*Input data:*
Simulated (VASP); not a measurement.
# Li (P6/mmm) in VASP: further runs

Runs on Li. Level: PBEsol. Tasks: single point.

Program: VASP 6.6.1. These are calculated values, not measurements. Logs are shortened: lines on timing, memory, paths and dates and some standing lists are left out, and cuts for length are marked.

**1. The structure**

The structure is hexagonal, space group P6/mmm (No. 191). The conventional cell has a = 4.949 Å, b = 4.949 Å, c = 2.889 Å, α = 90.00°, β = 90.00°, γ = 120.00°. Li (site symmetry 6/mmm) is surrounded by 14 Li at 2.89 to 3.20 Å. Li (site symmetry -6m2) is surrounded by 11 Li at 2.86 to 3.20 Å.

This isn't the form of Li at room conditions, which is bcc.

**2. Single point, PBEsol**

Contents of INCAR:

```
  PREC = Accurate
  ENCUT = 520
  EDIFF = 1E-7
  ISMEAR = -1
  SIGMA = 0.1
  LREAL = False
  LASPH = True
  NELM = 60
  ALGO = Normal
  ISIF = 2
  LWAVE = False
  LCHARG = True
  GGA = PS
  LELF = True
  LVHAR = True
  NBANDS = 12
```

*Exercise:* Every entry is to be copied exactly, with none omitted.

*Written answer:*
Simulated (VASP); not a measurement.
# Li (P6/mmm) in VASP: further runs

Runs on Li. Level: PBEsol. Tasks: single point.

Program: VASP 6.6.1. These are calculated values, not measurements. Logs are shortened: lines on timing, memory, paths and dates and some standing lists are left out, and cuts for length are marked.

**1. The structure**

The structure is hexagonal, space group P6/mmm (No. 191). The conventional cell has a = 4.949 Å, b = 4.949 Å, c = 2.889 Å, α = 90.00°, β = 90.00°, γ = 120.00°. Li (site symmetry 6/mmm) is surrounded by 14 Li at 2.89 to 3.20 Å. Li (site symmetry -6m2) is surrounded by 11 Li at 2.86 to 3.20 Å.

This isn't the form of Li at room conditions, which is bcc.

**2. Single point, PBEsol**

Contents of INCAR:

```
  PREC = Accurate
  ENCUT = 520
  EDIFF = 1E-7
  ISMEAR = -1
  SIGMA = 0.1
  LREAL = False
  LASPH = True
  NELM = 60
  ALGO = Normal
  ISIF = 2
  LWAVE = False
  LCHARG = True
  GGA = PS
  LELF = True
  LVHAR = True
  NBANDS = 12
```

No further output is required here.